REQUIRED ACTION
As soon as the line containing "Ansatz 0.2.0 |" appears in the material below, start returning lines exactly, and end with the line containing "Task: What did".

GIVEN RECORDS
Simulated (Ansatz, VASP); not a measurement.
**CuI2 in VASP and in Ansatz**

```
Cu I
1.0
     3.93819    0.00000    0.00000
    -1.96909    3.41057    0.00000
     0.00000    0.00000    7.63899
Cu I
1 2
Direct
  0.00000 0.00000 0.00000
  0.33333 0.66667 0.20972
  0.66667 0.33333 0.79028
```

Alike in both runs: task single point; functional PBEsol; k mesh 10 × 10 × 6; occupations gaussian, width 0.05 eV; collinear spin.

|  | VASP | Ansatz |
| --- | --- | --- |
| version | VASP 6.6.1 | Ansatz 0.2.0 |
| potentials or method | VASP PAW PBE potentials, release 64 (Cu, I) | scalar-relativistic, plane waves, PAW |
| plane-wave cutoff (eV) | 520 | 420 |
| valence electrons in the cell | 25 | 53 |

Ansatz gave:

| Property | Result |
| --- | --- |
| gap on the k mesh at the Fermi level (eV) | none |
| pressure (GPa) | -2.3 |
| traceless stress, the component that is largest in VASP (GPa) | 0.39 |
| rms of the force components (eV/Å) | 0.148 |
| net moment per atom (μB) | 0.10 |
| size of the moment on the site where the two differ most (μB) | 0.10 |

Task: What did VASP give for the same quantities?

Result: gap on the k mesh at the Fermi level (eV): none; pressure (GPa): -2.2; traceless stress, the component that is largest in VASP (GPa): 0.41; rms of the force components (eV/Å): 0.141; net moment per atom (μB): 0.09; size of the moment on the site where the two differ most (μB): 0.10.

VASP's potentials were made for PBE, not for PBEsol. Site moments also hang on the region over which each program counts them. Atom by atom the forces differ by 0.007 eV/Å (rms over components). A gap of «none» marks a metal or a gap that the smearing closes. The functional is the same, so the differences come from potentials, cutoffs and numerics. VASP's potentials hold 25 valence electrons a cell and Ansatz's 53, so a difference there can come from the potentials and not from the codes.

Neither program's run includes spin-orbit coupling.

EXERCISE SOLUTION
| version | VASP 6.6.1 | Ansatz 0.2.0 |
| potentials or method | VASP PAW PBE potentials, release 64 (Cu, I) | scalar-relativistic, plane waves, PAW |
| plane-wave cutoff (eV) | 520 | 420 |
| valence electrons in the cell | 25 | 53 |

Ansatz gave:

| Property | Result |
| --- | --- |
| gap on the k mesh at the Fermi level (eV) | none |
| pressure (GPa) | -2.3 |
| traceless stress, the component that is largest in VASP (GPa) | 0.39 |
| rms of the force components (eV/Å) | 0.148 |
| net moment per atom (μB) | 0.10 |
| size of the moment on the site where the two differ most (μB) | 0.10 |

Task: What did VASP give for the same quantities?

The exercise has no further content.